Work request: From the entries below, reproduce exactly the line containing "PySCF 2.14.0. Atoms", the line containing "With the program's", and every line in between, with nothing added.

Raw data:
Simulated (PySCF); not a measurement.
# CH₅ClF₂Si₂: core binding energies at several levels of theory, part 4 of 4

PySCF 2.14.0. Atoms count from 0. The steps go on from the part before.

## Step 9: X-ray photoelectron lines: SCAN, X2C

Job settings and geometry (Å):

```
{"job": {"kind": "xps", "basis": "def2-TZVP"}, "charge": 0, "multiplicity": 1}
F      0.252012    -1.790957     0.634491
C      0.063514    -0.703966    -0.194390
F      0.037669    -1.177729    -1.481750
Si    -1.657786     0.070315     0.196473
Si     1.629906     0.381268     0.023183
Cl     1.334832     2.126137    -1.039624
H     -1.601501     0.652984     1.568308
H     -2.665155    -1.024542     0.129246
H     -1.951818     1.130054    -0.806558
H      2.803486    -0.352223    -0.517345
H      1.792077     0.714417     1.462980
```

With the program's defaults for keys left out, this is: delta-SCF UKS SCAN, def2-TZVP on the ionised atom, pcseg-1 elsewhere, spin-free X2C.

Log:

Response:
PySCF 2.14.0. Atoms count from 0. The steps go on from the part before.

## Step 9: X-ray photoelectron lines: SCAN, X2C

Job settings and geometry (Å):

```
{"job": {"kind": "xps", "basis": "def2-TZVP"}, "charge": 0, "multiplicity": 1}
F      0.252012    -1.790957     0.634491
C      0.063514    -0.703966    -0.194390
F      0.037669    -1.177729    -1.481750
Si    -1.657786     0.070315     0.196473
Si     1.629906     0.381268     0.023183
Cl     1.334832     2.126137    -1.039624
H     -1.601501     0.652984     1.568308
H     -2.665155    -1.024542     0.129246
H     -1.951818     1.130054    -0.806558
H      2.803486    -0.352223    -0.517345
H      1.792077     0.714417     1.462980
```

With the program's defaults for keys left out, this is: delta-SCF UKS SCAN, def2-TZVP on the ionised atom, pcseg-1 elsewhere, spin-free X2C.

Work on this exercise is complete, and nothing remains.